——

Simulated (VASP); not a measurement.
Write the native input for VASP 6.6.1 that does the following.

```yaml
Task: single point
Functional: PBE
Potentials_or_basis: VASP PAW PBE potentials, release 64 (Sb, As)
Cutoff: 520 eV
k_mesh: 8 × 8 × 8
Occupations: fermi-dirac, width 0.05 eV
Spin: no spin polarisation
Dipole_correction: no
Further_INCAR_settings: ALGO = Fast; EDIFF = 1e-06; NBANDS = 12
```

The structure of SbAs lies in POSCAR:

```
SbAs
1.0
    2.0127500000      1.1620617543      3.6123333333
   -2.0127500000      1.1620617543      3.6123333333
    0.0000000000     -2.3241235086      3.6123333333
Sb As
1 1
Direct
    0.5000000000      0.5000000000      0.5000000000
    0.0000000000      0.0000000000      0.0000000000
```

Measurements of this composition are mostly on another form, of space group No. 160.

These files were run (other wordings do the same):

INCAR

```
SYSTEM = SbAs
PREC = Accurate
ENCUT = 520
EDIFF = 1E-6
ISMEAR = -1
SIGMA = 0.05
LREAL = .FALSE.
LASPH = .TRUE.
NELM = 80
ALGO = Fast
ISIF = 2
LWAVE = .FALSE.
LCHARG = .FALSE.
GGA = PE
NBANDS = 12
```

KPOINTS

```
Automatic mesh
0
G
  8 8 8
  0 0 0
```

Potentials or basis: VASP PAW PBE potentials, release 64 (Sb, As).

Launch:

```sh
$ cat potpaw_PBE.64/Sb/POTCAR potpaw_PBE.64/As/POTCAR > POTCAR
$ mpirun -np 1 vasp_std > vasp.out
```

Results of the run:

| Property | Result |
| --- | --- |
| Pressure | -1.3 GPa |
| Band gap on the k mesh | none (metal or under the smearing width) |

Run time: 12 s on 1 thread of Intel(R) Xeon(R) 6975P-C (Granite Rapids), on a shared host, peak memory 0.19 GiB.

——

Action item
Set the entries down again exactly, beginning with their first line and ending with the line that contains "smearing width) |"; omit all other lines.

Answer box
Simulated (VASP); not a measurement.
Write the native input for VASP 6.6.1 that does the following.

```yaml
Task: single point
Functional: PBE
Potentials_or_basis: VASP PAW PBE potentials, release 64 (Sb, As)
Cutoff: 520 eV
k_mesh: 8 × 8 × 8
Occupations: fermi-dirac, width 0.05 eV
Spin: no spin polarisation
Dipole_correction: no
Further_INCAR_settings: ALGO = Fast; EDIFF = 1e-06; NBANDS = 12
```

The structure of SbAs lies in POSCAR:

```
SbAs
1.0
    2.0127500000      1.1620617543      3.6123333333
   -2.0127500000      1.1620617543      3.6123333333
    0.0000000000     -2.3241235086      3.6123333333
Sb As
1 1
Direct
    0.5000000000      0.5000000000      0.5000000000
    0.0000000000      0.0000000000      0.0000000000
```

Measurements of this composition are mostly on another form, of space group No. 160.

These files were run (other wordings do the same):

INCAR

```
SYSTEM = SbAs
PREC = Accurate
ENCUT = 520
EDIFF = 1E-6
ISMEAR = -1
SIGMA = 0.05
LREAL = .FALSE.
LASPH = .TRUE.
NELM = 80
ALGO = Fast
ISIF = 2
LWAVE = .FALSE.
LCHARG = .FALSE.
GGA = PE
NBANDS = 12
```

KPOINTS

```
Automatic mesh
0
G
  8 8 8
  0 0 0
```

Potentials or basis: VASP PAW PBE potentials, release 64 (Sb, As).

Launch:

```sh
$ cat potpaw_PBE.64/Sb/POTCAR potpaw_PBE.64/As/POTCAR > POTCAR
$ mpirun -np 1 vasp_std > vasp.out
```

Results of the run:

| Property | Result |
| --- | --- |
| Pressure | -1.3 GPa |
| Band gap on the k mesh | none (metal or under the smearing width) |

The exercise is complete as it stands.